§ §

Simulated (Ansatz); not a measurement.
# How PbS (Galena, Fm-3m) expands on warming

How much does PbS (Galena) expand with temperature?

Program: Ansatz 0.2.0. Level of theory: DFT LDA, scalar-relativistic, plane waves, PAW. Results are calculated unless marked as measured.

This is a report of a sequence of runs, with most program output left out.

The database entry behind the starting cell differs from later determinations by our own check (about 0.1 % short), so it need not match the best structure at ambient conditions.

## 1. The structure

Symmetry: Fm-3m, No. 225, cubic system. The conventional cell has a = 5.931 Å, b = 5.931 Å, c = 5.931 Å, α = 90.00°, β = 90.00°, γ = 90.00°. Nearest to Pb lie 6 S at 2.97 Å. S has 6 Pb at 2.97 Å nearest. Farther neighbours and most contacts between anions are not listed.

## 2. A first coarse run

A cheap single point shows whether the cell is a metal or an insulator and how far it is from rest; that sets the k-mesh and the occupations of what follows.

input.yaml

§ §

_Work request:_ Please transcribe each entry exactly, keeping every word as it is.

_Exercise output:_
Simulated (Ansatz); not a measurement.
# How PbS (Galena, Fm-3m) expands on warming

How much does PbS (Galena) expand with temperature?

Program: Ansatz 0.2.0. Level of theory: DFT LDA, scalar-relativistic, plane waves, PAW. Results are calculated unless marked as measured.

This is a report of a sequence of runs, with most program output left out.

The database entry behind the starting cell differs from later determinations by our own check (about 0.1 % short), so it need not match the best structure at ambient conditions.

## 1. The structure

Symmetry: Fm-3m, No. 225, cubic system. The conventional cell has a = 5.931 Å, b = 5.931 Å, c = 5.931 Å, α = 90.00°, β = 90.00°, γ = 90.00°. Nearest to Pb lie 6 S at 2.97 Å. S has 6 Pb at 2.97 Å nearest. Farther neighbours and most contacts between anions are not listed.

## 2. A first coarse run

A cheap single point shows whether the cell is a metal or an insulator and how far it is from rest; that sets the k-mesh and the occupations of what follows.

input.yaml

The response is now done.